[[ STORED DATA, beginning ]]

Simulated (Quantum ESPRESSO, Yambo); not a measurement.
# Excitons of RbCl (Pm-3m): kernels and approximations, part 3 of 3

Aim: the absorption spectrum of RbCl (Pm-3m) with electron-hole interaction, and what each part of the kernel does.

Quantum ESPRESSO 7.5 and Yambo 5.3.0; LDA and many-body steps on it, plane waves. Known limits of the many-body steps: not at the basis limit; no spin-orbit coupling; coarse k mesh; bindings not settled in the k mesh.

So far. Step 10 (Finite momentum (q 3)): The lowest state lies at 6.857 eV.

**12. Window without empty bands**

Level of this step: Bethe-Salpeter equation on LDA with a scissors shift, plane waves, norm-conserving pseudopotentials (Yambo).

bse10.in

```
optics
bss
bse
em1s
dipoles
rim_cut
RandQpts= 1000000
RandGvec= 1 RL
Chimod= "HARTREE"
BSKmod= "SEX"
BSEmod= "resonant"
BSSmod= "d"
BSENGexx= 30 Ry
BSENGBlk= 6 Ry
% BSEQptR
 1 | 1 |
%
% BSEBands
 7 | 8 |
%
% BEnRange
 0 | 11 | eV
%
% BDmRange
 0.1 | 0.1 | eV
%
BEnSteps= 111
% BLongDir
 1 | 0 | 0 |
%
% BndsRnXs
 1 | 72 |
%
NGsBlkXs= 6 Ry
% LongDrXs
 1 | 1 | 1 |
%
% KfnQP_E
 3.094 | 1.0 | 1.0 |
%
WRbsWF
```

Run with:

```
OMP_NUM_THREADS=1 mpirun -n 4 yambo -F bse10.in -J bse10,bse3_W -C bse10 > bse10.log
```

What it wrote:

[[ STORED DATA, end ]]

(TASK ITEM): Your task is to quote, without any alteration, the lines running from the top of the records to the line that holds "without empty bands**", both included.

(EXERCISE RESULT):
Simulated (Quantum ESPRESSO, Yambo); not a measurement.
# Excitons of RbCl (Pm-3m): kernels and approximations, part 3 of 3

Aim: the absorption spectrum of RbCl (Pm-3m) with electron-hole interaction, and what each part of the kernel does.

Quantum ESPRESSO 7.5 and Yambo 5.3.0; LDA and many-body steps on it, plane waves. Known limits of the many-body steps: not at the basis limit; no spin-orbit coupling; coarse k mesh; bindings not settled in the k mesh.

So far. Step 10 (Finite momentum (q 3)): The lowest state lies at 6.857 eV.

**12. Window without empty bands**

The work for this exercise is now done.